**Assignment:** Among the entries that follow, the required portion opens with the line containing "VASP 6.6.1, plane" and closes with the line containing "A partial density". Give that portion again exactly, and nothing else.

**Record excerpts:**
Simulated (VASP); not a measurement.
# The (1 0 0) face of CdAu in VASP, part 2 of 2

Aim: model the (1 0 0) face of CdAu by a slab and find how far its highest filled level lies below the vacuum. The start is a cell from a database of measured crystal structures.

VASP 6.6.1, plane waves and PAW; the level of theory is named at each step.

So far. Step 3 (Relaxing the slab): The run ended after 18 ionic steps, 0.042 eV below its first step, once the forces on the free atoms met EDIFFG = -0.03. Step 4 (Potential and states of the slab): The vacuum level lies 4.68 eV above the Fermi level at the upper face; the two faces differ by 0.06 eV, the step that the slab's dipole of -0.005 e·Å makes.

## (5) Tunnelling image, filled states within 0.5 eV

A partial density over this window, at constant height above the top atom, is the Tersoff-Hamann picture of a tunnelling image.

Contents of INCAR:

**Exercise answer:**
VASP 6.6.1, plane waves and PAW; the level of theory is named at each step.

So far. Step 3 (Relaxing the slab): The run ended after 18 ionic steps, 0.042 eV below its first step, once the forces on the free atoms met EDIFFG = -0.03. Step 4 (Potential and states of the slab): The vacuum level lies 4.68 eV above the Fermi level at the upper face; the two faces differ by 0.06 eV, the step that the slab's dipole of -0.005 e·Å makes.

## (5) Tunnelling image, filled states within 0.5 eV

A partial density over this window, at constant height above the top atom, is the Tersoff-Hamann picture of a tunnelling image.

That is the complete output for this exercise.